-- Records supplied follows --
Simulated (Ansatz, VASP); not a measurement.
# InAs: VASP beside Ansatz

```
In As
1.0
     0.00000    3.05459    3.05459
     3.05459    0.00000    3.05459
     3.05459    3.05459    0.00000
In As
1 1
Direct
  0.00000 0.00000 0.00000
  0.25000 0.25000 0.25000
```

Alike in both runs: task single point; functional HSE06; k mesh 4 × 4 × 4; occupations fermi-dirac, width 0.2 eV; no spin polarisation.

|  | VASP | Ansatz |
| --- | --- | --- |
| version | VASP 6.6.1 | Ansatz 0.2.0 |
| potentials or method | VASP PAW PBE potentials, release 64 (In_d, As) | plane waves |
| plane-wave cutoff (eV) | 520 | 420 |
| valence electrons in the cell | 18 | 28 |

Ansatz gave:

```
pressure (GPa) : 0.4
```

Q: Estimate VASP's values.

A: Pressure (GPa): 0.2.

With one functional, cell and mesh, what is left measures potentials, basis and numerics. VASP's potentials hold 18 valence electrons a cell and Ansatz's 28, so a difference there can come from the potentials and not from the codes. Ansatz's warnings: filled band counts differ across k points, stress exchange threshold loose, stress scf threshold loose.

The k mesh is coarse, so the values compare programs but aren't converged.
-- Records supplied concluded --

### Action item
In the material above, locate the line containing "cell | 18 | 28 |" and the line containing "A: Pressure (GPa): 0.2.". Transcribe exactly those two lines and every line between them, and nothing more.

### Answer box
| valence electrons in the cell | 18 | 28 |

Ansatz gave:

```
pressure (GPa) : 0.4
```

Q: Estimate VASP's values.

A: Pressure (GPa): 0.2.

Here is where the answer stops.